Entries supplied:

****

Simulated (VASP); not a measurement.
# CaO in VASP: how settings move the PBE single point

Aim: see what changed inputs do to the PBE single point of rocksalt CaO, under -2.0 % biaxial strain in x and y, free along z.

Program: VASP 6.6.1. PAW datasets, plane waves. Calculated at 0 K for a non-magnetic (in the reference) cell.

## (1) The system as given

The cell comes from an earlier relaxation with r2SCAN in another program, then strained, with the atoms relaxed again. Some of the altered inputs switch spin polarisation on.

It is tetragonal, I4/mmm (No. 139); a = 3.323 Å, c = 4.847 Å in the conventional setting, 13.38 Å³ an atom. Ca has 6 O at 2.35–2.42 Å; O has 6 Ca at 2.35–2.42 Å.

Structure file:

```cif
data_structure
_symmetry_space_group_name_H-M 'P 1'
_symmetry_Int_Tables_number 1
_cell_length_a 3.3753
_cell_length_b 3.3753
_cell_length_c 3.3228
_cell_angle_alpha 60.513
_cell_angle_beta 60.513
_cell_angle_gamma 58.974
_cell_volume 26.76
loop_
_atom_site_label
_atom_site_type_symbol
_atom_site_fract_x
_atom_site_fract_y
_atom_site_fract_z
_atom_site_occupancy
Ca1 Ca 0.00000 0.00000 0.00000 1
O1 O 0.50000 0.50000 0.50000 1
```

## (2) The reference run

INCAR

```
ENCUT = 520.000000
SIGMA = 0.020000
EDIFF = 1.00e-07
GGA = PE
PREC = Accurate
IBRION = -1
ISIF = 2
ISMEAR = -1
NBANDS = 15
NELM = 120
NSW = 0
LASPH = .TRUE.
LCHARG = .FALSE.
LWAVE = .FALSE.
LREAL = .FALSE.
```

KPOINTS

****

Exercise: In the entries above, restate word for word the lines between the one holding "# CaO in VASP: how" and the one holding "The cell comes", inclusive, and nothing besides.

Answer area:
# CaO in VASP: how settings move the PBE single point

Aim: see what changed inputs do to the PBE single point of rocksalt CaO, under -2.0 % biaxial strain in x and y, free along z.

Program: VASP 6.6.1. PAW datasets, plane waves. Calculated at 0 K for a non-magnetic (in the reference) cell.

## (1) The system as given

The cell comes from an earlier relaxation with r2SCAN in another program, then strained, with the atoms relaxed again. Some of the altered inputs switch spin polarisation on.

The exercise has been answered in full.